Print the data exactly as it is given, please.

### Excerpted records
+-------+
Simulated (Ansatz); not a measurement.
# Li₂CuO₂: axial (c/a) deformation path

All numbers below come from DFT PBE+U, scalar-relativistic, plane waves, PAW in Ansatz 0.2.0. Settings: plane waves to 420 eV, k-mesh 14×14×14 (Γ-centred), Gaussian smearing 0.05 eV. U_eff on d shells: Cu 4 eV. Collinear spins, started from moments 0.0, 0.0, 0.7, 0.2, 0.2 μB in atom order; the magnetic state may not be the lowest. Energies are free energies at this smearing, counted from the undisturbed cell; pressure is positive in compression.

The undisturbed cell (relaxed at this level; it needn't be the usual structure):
+-------+

### Answer space
Simulated (Ansatz); not a measurement.
# Li₂CuO₂: axial (c/a) deformation path

All numbers below come from DFT PBE+U, scalar-relativistic, plane waves, PAW in Ansatz 0.2.0. Settings: plane waves to 420 eV, k-mesh 14×14×14 (Γ-centred), Gaussian smearing 0.05 eV. U_eff on d shells: Cu 4 eV. Collinear spins, started from moments 0.0, 0.0, 0.7, 0.2, 0.2 μB in atom order; the magnetic state may not be the lowest. Energies are free energies at this smearing, counted from the undisturbed cell; pressure is positive in compression.

The undisturbed cell (relaxed at this level; it needn't be the usual structure):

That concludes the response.